**** INFORMATION SUPPLIED ****

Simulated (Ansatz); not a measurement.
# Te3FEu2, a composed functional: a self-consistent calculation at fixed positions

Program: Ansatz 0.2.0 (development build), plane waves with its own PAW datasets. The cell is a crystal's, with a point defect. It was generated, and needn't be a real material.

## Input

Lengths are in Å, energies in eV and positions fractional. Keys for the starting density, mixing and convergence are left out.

****

After reading the listing above, print each line back exactly.

● WRITTEN ANSWER:
Simulated (Ansatz); not a measurement.
# Te3FEu2, a composed functional: a self-consistent calculation at fixed positions

Program: Ansatz 0.2.0 (development build), plane waves with its own PAW datasets. The cell is a crystal's, with a point defect. It was generated, and needn't be a real material.

## Input

Lengths are in Å, energies in eV and positions fractional. Keys for the starting density, mixing and convergence are left out.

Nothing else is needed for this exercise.